> [Assigned task]: Working from the listing below, set down every line exactly.

> [Supplied data]:
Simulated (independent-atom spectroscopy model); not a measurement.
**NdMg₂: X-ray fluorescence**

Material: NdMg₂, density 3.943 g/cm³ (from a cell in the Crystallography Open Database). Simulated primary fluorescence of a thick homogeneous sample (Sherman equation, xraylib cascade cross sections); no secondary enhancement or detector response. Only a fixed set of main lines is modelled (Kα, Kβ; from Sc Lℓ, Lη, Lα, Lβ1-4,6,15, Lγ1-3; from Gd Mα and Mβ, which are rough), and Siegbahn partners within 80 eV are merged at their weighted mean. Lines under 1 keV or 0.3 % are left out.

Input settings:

> [Problem solution]:
Simulated (independent-atom spectroscopy model); not a measurement.
**NdMg₂: X-ray fluorescence**

Material: NdMg₂, density 3.943 g/cm³ (from a cell in the Crystallography Open Database). Simulated primary fluorescence of a thick homogeneous sample (Sherman equation, xraylib cascade cross sections); no secondary enhancement or detector response. Only a fixed set of main lines is modelled (Kα, Kβ; from Sc Lℓ, Lη, Lα, Lβ1-4,6,15, Lγ1-3; from Gd Mα and Mβ, which are rough), and Siegbahn partners within 80 eV are merged at their weighted mean. Lines under 1 keV or 0.3 % are left out.

Input settings:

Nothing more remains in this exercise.